TASK ITEM: An exact reproduction of all the entries is what the answer must contain.

PROVIDED MATERIAL:
*** Begin section ***
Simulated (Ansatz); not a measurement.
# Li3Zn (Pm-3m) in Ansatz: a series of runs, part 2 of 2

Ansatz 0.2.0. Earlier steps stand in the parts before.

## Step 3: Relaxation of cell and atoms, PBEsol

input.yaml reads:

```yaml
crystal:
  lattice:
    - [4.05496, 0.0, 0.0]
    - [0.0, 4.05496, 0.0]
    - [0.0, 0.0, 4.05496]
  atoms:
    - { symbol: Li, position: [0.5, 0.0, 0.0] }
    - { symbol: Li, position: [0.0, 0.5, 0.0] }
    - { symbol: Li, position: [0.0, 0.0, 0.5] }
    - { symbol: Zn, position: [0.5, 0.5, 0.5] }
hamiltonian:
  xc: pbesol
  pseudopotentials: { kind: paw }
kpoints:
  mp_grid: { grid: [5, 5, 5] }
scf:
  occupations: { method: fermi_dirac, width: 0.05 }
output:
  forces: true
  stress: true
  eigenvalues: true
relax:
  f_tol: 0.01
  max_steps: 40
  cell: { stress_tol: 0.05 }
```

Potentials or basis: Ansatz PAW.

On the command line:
*** End section ***

SOLUTION:
Simulated (Ansatz); not a measurement.
# Li3Zn (Pm-3m) in Ansatz: a series of runs, part 2 of 2

Ansatz 0.2.0. Earlier steps stand in the parts before.

## Step 3: Relaxation of cell and atoms, PBEsol

input.yaml reads:

```yaml
crystal:
  lattice:
    - [4.05496, 0.0, 0.0]
    - [0.0, 4.05496, 0.0]
    - [0.0, 0.0, 4.05496]
  atoms:
    - { symbol: Li, position: [0.5, 0.0, 0.0] }
    - { symbol: Li, position: [0.0, 0.5, 0.0] }
    - { symbol: Li, position: [0.0, 0.0, 0.5] }
    - { symbol: Zn, position: [0.5, 0.5, 0.5] }
hamiltonian:
  xc: pbesol
  pseudopotentials: { kind: paw }
kpoints:
  mp_grid: { grid: [5, 5, 5] }
scf:
  occupations: { method: fermi_dirac, width: 0.05 }
output:
  forces: true
  stress: true
  eigenvalues: true
relax:
  f_tol: 0.01
  max_steps: 40
  cell: { stress_tol: 0.05 }
```

Potentials or basis: Ansatz PAW.

On the command line:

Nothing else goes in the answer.